Work item:
The complete listing should be transcribed precisely.

Recorded information:
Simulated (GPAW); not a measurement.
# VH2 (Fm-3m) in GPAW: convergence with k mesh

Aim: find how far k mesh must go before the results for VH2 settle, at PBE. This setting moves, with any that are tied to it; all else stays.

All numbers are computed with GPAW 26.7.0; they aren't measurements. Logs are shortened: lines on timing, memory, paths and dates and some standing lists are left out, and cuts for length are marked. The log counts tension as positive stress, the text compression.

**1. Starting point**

Answer box:
Simulated (GPAW); not a measurement.
# VH2 (Fm-3m) in GPAW: convergence with k mesh

Aim: find how far k mesh must go before the results for VH2 settle, at PBE. This setting moves, with any that are tied to it; all else stays.

All numbers are computed with GPAW 26.7.0; they aren't measurements. Logs are shortened: lines on timing, memory, paths and dates and some standing lists are left out, and cuts for length are marked. The log counts tension as positive stress, the text compression.

**1. Starting point**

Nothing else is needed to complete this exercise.